**Work item**
Print out every entry, keeping each line identical to the original.

== Segment start ==

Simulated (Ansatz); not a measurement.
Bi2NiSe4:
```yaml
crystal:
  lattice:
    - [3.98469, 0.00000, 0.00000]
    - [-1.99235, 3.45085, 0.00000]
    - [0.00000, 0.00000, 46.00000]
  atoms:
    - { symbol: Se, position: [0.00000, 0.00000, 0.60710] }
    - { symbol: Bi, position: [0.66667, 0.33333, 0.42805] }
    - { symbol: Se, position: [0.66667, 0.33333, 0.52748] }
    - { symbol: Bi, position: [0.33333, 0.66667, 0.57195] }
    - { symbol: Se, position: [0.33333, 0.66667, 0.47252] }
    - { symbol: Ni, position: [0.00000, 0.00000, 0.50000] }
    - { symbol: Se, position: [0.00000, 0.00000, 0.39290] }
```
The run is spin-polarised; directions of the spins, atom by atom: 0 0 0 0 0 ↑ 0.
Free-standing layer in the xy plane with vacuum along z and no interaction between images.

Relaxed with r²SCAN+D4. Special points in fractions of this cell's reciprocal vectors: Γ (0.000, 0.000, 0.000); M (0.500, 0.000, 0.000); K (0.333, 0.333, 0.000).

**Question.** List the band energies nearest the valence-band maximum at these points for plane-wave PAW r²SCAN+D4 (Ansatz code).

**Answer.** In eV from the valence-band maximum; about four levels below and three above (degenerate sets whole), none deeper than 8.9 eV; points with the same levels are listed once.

== Segment end ==

**Answer section**
Simulated (Ansatz); not a measurement.
Bi2NiSe4:
```yaml
crystal:
  lattice:
    - [3.98469, 0.00000, 0.00000]
    - [-1.99235, 3.45085, 0.00000]
    - [0.00000, 0.00000, 46.00000]
  atoms:
    - { symbol: Se, position: [0.00000, 0.00000, 0.60710] }
    - { symbol: Bi, position: [0.66667, 0.33333, 0.42805] }
    - { symbol: Se, position: [0.66667, 0.33333, 0.52748] }
    - { symbol: Bi, position: [0.33333, 0.66667, 0.57195] }
    - { symbol: Se, position: [0.33333, 0.66667, 0.47252] }
    - { symbol: Ni, position: [0.00000, 0.00000, 0.50000] }
    - { symbol: Se, position: [0.00000, 0.00000, 0.39290] }
```
The run is spin-polarised; directions of the spins, atom by atom: 0 0 0 0 0 ↑ 0.
Free-standing layer in the xy plane with vacuum along z and no interaction between images.

Relaxed with r²SCAN+D4. Special points in fractions of this cell's reciprocal vectors: Γ (0.000, 0.000, 0.000); M (0.500, 0.000, 0.000); K (0.333, 0.333, 0.000).

**Question.** List the band energies nearest the valence-band maximum at these points for plane-wave PAW r²SCAN+D4 (Ansatz code).

**Answer.** In eV from the valence-band maximum; about four levels below and three above (degenerate sets whole), none deeper than 8.9 eV; points with the same levels are listed once.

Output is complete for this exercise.